◇ ◇ ◇ ◇ ◇
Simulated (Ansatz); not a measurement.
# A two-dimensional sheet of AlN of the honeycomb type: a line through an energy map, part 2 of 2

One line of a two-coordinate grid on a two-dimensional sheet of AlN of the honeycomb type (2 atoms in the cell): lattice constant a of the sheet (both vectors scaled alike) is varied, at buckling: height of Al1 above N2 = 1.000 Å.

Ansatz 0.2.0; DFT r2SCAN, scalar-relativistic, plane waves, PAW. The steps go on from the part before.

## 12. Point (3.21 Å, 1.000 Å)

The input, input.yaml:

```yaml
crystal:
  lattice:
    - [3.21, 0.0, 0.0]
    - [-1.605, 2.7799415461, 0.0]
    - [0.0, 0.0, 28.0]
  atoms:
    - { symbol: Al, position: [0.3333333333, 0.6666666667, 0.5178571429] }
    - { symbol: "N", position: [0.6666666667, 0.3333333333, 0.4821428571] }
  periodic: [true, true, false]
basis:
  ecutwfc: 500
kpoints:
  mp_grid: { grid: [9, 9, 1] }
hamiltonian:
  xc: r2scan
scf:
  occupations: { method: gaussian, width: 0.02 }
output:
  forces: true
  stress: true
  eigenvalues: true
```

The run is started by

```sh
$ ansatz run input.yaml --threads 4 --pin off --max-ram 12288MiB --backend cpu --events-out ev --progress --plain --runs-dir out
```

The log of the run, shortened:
◇ ◇ ◇ ◇ ◇

ASSIGNMENT: Please repeat word for word the lines above that run from the beginning through the line containing "One line of", keeping both the first and that last line.

RESPONSE BOX:
Simulated (Ansatz); not a measurement.
# A two-dimensional sheet of AlN of the honeycomb type: a line through an energy map, part 2 of 2

One line of a two-coordinate grid on a two-dimensional sheet of AlN of the honeycomb type (2 atoms in the cell): lattice constant a of the sheet (both vectors scaled alike) is varied, at buckling: height of Al1 above N2 = 1.000 Å.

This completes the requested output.